↓

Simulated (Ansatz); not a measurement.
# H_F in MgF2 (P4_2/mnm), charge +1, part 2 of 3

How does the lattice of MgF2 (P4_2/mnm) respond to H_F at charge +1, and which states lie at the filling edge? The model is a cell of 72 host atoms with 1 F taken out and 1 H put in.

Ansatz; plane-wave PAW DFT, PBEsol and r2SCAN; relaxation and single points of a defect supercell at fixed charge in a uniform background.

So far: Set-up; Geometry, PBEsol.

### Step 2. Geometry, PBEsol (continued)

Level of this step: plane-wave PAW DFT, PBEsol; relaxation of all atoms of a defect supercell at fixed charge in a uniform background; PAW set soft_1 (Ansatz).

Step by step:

↑

A word-for-word repeat of the full data is needed.

Simulated (Ansatz); not a measurement.
# H_F in MgF2 (P4_2/mnm), charge +1, part 2 of 3

How does the lattice of MgF2 (P4_2/mnm) respond to H_F at charge +1, and which states lie at the filling edge? The model is a cell of 72 host atoms with 1 F taken out and 1 H put in.

Ansatz; plane-wave PAW DFT, PBEsol and r2SCAN; relaxation and single points of a defect supercell at fixed charge in a uniform background.

So far: Set-up; Geometry, PBEsol.

### Step 2. Geometry, PBEsol (continued)

Level of this step: plane-wave PAW DFT, PBEsol; relaxation of all atoms of a defect supercell at fixed charge in a uniform background; PAW set soft_1 (Ansatz).

Step by step:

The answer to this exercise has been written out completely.